* [DATA UNDER STUDY]:
-=-=-

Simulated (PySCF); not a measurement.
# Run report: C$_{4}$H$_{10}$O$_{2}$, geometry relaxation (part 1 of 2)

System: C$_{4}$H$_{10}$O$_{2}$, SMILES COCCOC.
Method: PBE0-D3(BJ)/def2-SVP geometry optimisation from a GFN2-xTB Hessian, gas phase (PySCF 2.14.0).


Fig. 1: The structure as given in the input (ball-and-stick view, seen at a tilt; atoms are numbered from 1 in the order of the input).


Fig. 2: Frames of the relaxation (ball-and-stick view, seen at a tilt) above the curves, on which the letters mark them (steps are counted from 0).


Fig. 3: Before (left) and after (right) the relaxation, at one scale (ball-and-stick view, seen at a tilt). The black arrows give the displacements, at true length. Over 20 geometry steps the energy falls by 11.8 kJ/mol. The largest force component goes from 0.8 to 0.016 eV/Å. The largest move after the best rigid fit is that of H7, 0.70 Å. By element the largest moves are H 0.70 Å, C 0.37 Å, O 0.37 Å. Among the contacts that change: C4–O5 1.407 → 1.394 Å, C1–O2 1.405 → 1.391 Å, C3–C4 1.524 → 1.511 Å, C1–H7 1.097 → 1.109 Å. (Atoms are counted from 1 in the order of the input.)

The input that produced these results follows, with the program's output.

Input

-=-=-

* [TASK ITEM]:
Return the entries above exactly, each one complete.

* [RESPONSE]:
Simulated (PySCF); not a measurement.
# Run report: C$_{4}$H$_{10}$O$_{2}$, geometry relaxation (part 1 of 2)

System: C$_{4}$H$_{10}$O$_{2}$, SMILES COCCOC.
Method: PBE0-D3(BJ)/def2-SVP geometry optimisation from a GFN2-xTB Hessian, gas phase (PySCF 2.14.0).


Fig. 1: The structure as given in the input (ball-and-stick view, seen at a tilt; atoms are numbered from 1 in the order of the input).


Fig. 2: Frames of the relaxation (ball-and-stick view, seen at a tilt) above the curves, on which the letters mark them (steps are counted from 0).


Fig. 3: Before (left) and after (right) the relaxation, at one scale (ball-and-stick view, seen at a tilt). The black arrows give the displacements, at true length. Over 20 geometry steps the energy falls by 11.8 kJ/mol. The largest force component goes from 0.8 to 0.016 eV/Å. The largest move after the best rigid fit is that of H7, 0.70 Å. By element the largest moves are H 0.70 Å, C 0.37 Å, O 0.37 Å. Among the contacts that change: C4–O5 1.407 → 1.394 Å, C1–O2 1.405 → 1.391 Å, C3–C4 1.524 → 1.511 Å, C1–H7 1.097 → 1.109 Å. (Atoms are counted from 1 in the order of the input.)

The input that produced these results follows, with the program's output.

Input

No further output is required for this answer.